__Assigned task__
Word for word, restate the lines from the start of the data below through the line containing "(1) 0.76 eV (least direct gap 1.97 eV).".

__Recorded data__
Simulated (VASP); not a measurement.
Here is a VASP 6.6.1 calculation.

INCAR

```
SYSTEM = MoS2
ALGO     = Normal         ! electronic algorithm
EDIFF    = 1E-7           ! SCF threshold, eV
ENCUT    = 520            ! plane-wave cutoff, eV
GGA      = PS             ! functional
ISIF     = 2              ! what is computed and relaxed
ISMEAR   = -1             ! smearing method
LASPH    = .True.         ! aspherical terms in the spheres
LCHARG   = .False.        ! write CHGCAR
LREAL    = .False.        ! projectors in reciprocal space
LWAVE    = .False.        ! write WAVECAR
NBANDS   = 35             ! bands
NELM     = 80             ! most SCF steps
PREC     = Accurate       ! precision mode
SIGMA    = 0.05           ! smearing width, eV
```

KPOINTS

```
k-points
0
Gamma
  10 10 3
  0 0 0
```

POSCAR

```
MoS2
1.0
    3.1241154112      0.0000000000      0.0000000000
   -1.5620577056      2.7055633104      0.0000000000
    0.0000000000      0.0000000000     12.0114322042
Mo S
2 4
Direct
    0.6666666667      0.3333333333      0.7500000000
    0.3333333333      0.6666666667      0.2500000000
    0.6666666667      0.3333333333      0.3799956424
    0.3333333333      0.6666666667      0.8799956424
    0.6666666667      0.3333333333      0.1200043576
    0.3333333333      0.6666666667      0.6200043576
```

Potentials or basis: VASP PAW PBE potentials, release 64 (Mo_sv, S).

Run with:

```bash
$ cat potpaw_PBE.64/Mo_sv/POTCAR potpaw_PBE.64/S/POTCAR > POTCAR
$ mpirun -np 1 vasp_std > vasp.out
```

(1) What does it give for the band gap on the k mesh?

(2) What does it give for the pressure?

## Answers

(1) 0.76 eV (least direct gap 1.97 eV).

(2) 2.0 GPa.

__Response__
Simulated (VASP); not a measurement.
Here is a VASP 6.6.1 calculation.

INCAR

```
SYSTEM = MoS2
ALGO     = Normal         ! electronic algorithm
EDIFF    = 1E-7           ! SCF threshold, eV
ENCUT    = 520            ! plane-wave cutoff, eV
GGA      = PS             ! functional
ISIF     = 2              ! what is computed and relaxed
ISMEAR   = -1             ! smearing method
LASPH    = .True.         ! aspherical terms in the spheres
LCHARG   = .False.        ! write CHGCAR
LREAL    = .False.        ! projectors in reciprocal space
LWAVE    = .False.        ! write WAVECAR
NBANDS   = 35             ! bands
NELM     = 80             ! most SCF steps
PREC     = Accurate       ! precision mode
SIGMA    = 0.05           ! smearing width, eV
```

KPOINTS

```
k-points
0
Gamma
  10 10 3
  0 0 0
```

POSCAR

```
MoS2
1.0
    3.1241154112      0.0000000000      0.0000000000
   -1.5620577056      2.7055633104      0.0000000000
    0.0000000000      0.0000000000     12.0114322042
Mo S
2 4
Direct
    0.6666666667      0.3333333333      0.7500000000
    0.3333333333      0.6666666667      0.2500000000
    0.6666666667      0.3333333333      0.3799956424
    0.3333333333      0.6666666667      0.8799956424
    0.6666666667      0.3333333333      0.1200043576
    0.3333333333      0.6666666667      0.6200043576
```

Potentials or basis: VASP PAW PBE potentials, release 64 (Mo_sv, S).

Run with:

```bash
$ cat potpaw_PBE.64/Mo_sv/POTCAR potpaw_PBE.64/S/POTCAR > POTCAR
$ mpirun -np 1 vasp_std > vasp.out
```

(1) What does it give for the band gap on the k mesh?

(2) What does it give for the pressure?

## Answers

(1) 0.76 eV (least direct gap 1.97 eV).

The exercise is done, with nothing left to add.